### Required action:
Keeping every word intact, reproduce all of the records.

### Excerpted data:
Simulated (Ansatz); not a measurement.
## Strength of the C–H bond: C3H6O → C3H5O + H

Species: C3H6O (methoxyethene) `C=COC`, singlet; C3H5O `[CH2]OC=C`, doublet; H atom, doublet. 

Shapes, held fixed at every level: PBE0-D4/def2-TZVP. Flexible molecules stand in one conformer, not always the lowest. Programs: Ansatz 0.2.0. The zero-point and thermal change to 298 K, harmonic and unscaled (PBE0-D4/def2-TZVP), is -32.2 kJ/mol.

### Task result:
Simulated (Ansatz); not a measurement.
## Strength of the C–H bond: C3H6O → C3H5O + H

Species: C3H6O (methoxyethene) `C=COC`, singlet; C3H5O `[CH2]OC=C`, doublet; H atom, doublet. 

Shapes, held fixed at every level: PBE0-D4/def2-TZVP. Flexible molecules stand in one conformer, not always the lowest. Programs: Ansatz 0.2.0. The zero-point and thermal change to 298 K, harmonic and unscaled (PBE0-D4/def2-TZVP), is -32.2 kJ/mol.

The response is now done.